**Data to examine**
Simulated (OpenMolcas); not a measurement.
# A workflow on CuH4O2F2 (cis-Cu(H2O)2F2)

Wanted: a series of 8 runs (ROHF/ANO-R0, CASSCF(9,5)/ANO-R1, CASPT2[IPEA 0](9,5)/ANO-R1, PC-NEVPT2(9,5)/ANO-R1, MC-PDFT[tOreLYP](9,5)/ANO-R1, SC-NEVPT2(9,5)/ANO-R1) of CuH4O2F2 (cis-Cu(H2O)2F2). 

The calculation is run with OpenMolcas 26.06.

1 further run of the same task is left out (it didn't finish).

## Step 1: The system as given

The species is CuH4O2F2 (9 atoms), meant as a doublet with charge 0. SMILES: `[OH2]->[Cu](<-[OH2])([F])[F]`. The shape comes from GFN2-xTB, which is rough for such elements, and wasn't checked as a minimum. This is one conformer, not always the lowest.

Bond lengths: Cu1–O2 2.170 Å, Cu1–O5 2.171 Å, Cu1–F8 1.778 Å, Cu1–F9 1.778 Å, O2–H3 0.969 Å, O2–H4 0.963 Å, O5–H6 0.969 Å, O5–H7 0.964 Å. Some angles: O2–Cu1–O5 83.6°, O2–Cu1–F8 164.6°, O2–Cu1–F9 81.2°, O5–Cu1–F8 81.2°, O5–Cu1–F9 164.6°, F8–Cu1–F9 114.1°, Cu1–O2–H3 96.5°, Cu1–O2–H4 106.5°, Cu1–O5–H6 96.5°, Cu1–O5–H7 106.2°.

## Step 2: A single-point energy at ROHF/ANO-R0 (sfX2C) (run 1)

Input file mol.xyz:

**Task item**
Each of the entries above should be written out again exactly.

**Answer section**
Simulated (OpenMolcas); not a measurement.
# A workflow on CuH4O2F2 (cis-Cu(H2O)2F2)

Wanted: a series of 8 runs (ROHF/ANO-R0, CASSCF(9,5)/ANO-R1, CASPT2[IPEA 0](9,5)/ANO-R1, PC-NEVPT2(9,5)/ANO-R1, MC-PDFT[tOreLYP](9,5)/ANO-R1, SC-NEVPT2(9,5)/ANO-R1) of CuH4O2F2 (cis-Cu(H2O)2F2). 

The calculation is run with OpenMolcas 26.06.

1 further run of the same task is left out (it didn't finish).

## Step 1: The system as given

The species is CuH4O2F2 (9 atoms), meant as a doublet with charge 0. SMILES: `[OH2]->[Cu](<-[OH2])([F])[F]`. The shape comes from GFN2-xTB, which is rough for such elements, and wasn't checked as a minimum. This is one conformer, not always the lowest.

Bond lengths: Cu1–O2 2.170 Å, Cu1–O5 2.171 Å, Cu1–F8 1.778 Å, Cu1–F9 1.778 Å, O2–H3 0.969 Å, O2–H4 0.963 Å, O5–H6 0.969 Å, O5–H7 0.964 Å. Some angles: O2–Cu1–O5 83.6°, O2–Cu1–F8 164.6°, O2–Cu1–F9 81.2°, O5–Cu1–F8 81.2°, O5–Cu1–F9 164.6°, F8–Cu1–F9 114.1°, Cu1–O2–H3 96.5°, Cu1–O2–H4 106.5°, Cu1–O5–H6 96.5°, Cu1–O5–H7 106.2°.

## Step 2: A single-point energy at ROHF/ANO-R0 (sfX2C) (run 1)

Input file mol.xyz:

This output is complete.